* Brief
Reproduce only what lies between the first line of the material below and the line containing "Aim: the cheapest", with both of those lines included and every line kept exact.

╭──
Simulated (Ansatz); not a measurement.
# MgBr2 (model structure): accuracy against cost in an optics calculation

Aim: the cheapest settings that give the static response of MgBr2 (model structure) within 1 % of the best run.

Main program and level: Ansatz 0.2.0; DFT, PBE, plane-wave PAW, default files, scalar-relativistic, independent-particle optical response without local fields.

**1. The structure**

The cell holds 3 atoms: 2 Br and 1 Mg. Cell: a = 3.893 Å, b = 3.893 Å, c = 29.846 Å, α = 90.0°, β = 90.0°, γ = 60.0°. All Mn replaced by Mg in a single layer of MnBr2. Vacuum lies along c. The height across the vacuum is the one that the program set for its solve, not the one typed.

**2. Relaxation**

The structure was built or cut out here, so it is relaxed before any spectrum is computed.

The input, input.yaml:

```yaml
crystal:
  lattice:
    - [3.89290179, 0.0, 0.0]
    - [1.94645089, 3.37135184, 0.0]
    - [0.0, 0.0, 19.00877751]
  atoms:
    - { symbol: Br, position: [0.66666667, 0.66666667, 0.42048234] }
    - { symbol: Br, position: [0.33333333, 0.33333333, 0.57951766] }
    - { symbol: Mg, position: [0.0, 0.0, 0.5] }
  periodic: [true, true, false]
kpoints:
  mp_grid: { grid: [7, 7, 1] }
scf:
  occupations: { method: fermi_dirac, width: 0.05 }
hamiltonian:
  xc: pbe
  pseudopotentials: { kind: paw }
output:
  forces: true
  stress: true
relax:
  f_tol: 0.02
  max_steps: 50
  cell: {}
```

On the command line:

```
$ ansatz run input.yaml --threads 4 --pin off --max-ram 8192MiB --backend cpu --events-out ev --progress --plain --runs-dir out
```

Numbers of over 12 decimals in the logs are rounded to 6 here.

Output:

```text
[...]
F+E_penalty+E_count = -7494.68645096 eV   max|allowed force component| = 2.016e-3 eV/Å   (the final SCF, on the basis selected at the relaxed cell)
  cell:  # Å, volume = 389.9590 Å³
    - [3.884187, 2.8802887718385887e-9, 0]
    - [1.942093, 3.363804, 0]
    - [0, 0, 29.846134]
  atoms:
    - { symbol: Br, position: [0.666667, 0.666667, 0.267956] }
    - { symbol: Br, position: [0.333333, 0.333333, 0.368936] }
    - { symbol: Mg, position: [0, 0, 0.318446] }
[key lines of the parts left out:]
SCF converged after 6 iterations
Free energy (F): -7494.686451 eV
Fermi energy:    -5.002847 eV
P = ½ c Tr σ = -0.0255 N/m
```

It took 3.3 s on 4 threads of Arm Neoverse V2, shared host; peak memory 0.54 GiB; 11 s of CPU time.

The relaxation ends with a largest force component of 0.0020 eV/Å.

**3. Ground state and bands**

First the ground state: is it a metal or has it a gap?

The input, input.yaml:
╰──

* Your solution
Simulated (Ansatz); not a measurement.
# MgBr2 (model structure): accuracy against cost in an optics calculation

Aim: the cheapest settings that give the static response of MgBr2 (model structure) within 1 % of the best run.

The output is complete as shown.